## Work item
Your response should consist of every entry, unchanged.

## Record set
● ● ● ●
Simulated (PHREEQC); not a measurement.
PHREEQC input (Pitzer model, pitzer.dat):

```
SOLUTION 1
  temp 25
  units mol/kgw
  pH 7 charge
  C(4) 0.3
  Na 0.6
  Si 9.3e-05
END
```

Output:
● ● ● ●

## Exercise answer
Simulated (PHREEQC); not a measurement.
PHREEQC input (Pitzer model, pitzer.dat):

```
SOLUTION 1
  temp 25
  units mol/kgw
  pH 7 charge
  C(4) 0.3
  Na 0.6
  Si 9.3e-05
END
```

Output:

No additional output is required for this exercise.